Brief: Transcribe each record exactly as it appears.

= = =

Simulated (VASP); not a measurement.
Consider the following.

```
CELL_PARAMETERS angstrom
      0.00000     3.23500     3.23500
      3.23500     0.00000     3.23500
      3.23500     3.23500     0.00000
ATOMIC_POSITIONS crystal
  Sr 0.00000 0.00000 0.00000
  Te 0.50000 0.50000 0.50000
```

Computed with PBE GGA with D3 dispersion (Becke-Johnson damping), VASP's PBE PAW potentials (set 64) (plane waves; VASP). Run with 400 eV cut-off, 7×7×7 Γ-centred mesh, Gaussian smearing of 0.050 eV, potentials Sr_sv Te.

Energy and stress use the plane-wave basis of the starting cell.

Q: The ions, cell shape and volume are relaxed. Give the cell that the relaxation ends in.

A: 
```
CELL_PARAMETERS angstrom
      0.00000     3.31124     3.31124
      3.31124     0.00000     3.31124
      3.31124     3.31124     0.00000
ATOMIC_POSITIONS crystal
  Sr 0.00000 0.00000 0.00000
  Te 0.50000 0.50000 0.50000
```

= = =

Result:
Simulated (VASP); not a measurement.
Consider the following.

```
CELL_PARAMETERS angstrom
      0.00000     3.23500     3.23500
      3.23500     0.00000     3.23500
      3.23500     3.23500     0.00000
ATOMIC_POSITIONS crystal
  Sr 0.00000 0.00000 0.00000
  Te 0.50000 0.50000 0.50000
```

Computed with PBE GGA with D3 dispersion (Becke-Johnson damping), VASP's PBE PAW potentials (set 64) (plane waves; VASP). Run with 400 eV cut-off, 7×7×7 Γ-centred mesh, Gaussian smearing of 0.050 eV, potentials Sr_sv Te.

Energy and stress use the plane-wave basis of the starting cell.

Q: The ions, cell shape and volume are relaxed. Give the cell that the relaxation ends in.

A: 
```
CELL_PARAMETERS angstrom
      0.00000     3.31124     3.31124
      3.31124     0.00000     3.31124
      3.31124     3.31124     0.00000
ATOMIC_POSITIONS crystal
  Sr 0.00000 0.00000 0.00000
  Te 0.50000 0.50000 0.50000
```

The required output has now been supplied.